Work order => When you copy the entries, keep every word exactly as it stands.

Data =>
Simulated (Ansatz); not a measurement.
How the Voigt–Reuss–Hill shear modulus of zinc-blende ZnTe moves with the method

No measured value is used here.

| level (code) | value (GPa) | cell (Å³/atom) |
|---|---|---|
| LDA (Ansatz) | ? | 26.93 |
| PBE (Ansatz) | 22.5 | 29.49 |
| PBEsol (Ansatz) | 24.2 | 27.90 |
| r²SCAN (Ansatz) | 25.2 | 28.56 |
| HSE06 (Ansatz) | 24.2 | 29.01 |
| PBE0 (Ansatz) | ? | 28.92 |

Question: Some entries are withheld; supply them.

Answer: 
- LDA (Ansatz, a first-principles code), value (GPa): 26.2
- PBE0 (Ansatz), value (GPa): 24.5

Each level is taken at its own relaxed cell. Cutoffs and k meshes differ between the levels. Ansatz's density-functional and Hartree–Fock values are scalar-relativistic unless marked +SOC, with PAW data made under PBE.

Expected answer =>
Simulated (Ansatz); not a measurement.
How the Voigt–Reuss–Hill shear modulus of zinc-blende ZnTe moves with the method

No measured value is used here.

| level (code) | value (GPa) | cell (Å³/atom) |
|---|---|---|
| LDA (Ansatz) | ? | 26.93 |
| PBE (Ansatz) | 22.5 | 29.49 |
| PBEsol (Ansatz) | 24.2 | 27.90 |
| r²SCAN (Ansatz) | 25.2 | 28.56 |
| HSE06 (Ansatz) | 24.2 | 29.01 |
| PBE0 (Ansatz) | ? | 28.92 |

Question: Some entries are withheld; supply them.

Answer: 
- LDA (Ansatz, a first-principles code), value (GPa): 26.2
- PBE0 (Ansatz), value (GPa): 24.5

Each level is taken at its own relaxed cell. Cutoffs and k meshes differ between the levels. Ansatz's density-functional and Hartree–Fock values are scalar-relativistic unless marked +SOC, with PAW data made under PBE.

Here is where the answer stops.